• [Given entries]:
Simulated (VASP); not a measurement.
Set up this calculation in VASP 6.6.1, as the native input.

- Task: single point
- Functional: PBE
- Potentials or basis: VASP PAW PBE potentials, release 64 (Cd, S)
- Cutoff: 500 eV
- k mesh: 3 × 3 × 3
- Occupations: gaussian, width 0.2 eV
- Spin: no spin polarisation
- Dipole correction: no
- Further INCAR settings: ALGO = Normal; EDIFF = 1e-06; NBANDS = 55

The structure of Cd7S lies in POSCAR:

• [Assignment]:
Each line of the records must be reproduced exactly.

• [Task solution]:
Simulated (VASP); not a measurement.
Set up this calculation in VASP 6.6.1, as the native input.

- Task: single point
- Functional: PBE
- Potentials or basis: VASP PAW PBE potentials, release 64 (Cd, S)
- Cutoff: 500 eV
- k mesh: 3 × 3 × 3
- Occupations: gaussian, width 0.2 eV
- Spin: no spin polarisation
- Dipole correction: no
- Further INCAR settings: ALGO = Normal; EDIFF = 1e-06; NBANDS = 55

The structure of Cd7S lies in POSCAR:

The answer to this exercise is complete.